• Provided material:

= = = =

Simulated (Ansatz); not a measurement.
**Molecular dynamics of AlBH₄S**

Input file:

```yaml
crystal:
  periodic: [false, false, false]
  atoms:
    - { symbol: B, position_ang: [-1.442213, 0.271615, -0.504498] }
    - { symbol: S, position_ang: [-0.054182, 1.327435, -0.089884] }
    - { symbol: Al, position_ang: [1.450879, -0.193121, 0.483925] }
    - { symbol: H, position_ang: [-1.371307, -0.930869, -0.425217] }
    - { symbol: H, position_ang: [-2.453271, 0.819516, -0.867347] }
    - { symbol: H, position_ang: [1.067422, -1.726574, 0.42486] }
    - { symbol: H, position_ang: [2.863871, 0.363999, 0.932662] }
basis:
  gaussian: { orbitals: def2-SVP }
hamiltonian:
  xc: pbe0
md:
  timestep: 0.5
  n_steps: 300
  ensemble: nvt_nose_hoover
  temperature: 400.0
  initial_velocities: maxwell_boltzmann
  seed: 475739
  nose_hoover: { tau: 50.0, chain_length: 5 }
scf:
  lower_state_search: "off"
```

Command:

= = = =

What is wanted is the full set of entries above, reproduced exactly.

Simulated (Ansatz); not a measurement.
**Molecular dynamics of AlBH₄S**

Input file:

```yaml
crystal:
  periodic: [false, false, false]
  atoms:
    - { symbol: B, position_ang: [-1.442213, 0.271615, -0.504498] }
    - { symbol: S, position_ang: [-0.054182, 1.327435, -0.089884] }
    - { symbol: Al, position_ang: [1.450879, -0.193121, 0.483925] }
    - { symbol: H, position_ang: [-1.371307, -0.930869, -0.425217] }
    - { symbol: H, position_ang: [-2.453271, 0.819516, -0.867347] }
    - { symbol: H, position_ang: [1.067422, -1.726574, 0.42486] }
    - { symbol: H, position_ang: [2.863871, 0.363999, 0.932662] }
basis:
  gaussian: { orbitals: def2-SVP }
hamiltonian:
  xc: pbe0
md:
  timestep: 0.5
  n_steps: 300
  ensemble: nvt_nose_hoover
  temperature: 400.0
  initial_velocities: maxwell_boltzmann
  seed: 475739
  nose_hoover: { tau: 50.0, chain_length: 5 }
scf:
  lower_state_search: "off"
```

Command:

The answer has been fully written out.